> Work instruction
Word for word, retype each record shown below.

> Data provided

■ ■ ■ ■ ■

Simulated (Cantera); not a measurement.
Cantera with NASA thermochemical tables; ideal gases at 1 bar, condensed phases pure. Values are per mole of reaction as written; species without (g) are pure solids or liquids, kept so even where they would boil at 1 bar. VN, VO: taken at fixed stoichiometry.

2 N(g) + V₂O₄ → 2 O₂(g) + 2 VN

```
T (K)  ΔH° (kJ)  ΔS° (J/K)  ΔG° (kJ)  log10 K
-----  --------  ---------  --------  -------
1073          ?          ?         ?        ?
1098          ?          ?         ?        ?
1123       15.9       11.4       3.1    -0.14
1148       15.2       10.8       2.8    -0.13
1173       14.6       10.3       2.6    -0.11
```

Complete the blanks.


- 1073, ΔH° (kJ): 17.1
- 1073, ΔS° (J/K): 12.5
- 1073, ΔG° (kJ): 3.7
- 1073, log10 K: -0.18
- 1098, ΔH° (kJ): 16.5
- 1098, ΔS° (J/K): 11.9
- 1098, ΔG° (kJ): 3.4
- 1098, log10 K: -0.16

■ ■ ■ ■ ■

> Answer box
Simulated (Cantera); not a measurement.
Cantera with NASA thermochemical tables; ideal gases at 1 bar, condensed phases pure. Values are per mole of reaction as written; species without (g) are pure solids or liquids, kept so even where they would boil at 1 bar. VN, VO: taken at fixed stoichiometry.

2 N(g) + V₂O₄ → 2 O₂(g) + 2 VN

```
T (K)  ΔH° (kJ)  ΔS° (J/K)  ΔG° (kJ)  log10 K
-----  --------  ---------  --------  -------
1073          ?          ?         ?        ?
1098          ?          ?         ?        ?
1123       15.9       11.4       3.1    -0.14
1148       15.2       10.8       2.8    -0.13
1173       14.6       10.3       2.6    -0.11
```

Complete the blanks.


- 1073, ΔH° (kJ): 17.1
- 1073, ΔS° (J/K): 12.5
- 1073, ΔG° (kJ): 3.7
- 1073, log10 K: -0.18
- 1098, ΔH° (kJ): 16.5
- 1098, ΔS° (J/K): 11.9
- 1098, ΔG° (kJ): 3.4
- 1098, log10 K: -0.16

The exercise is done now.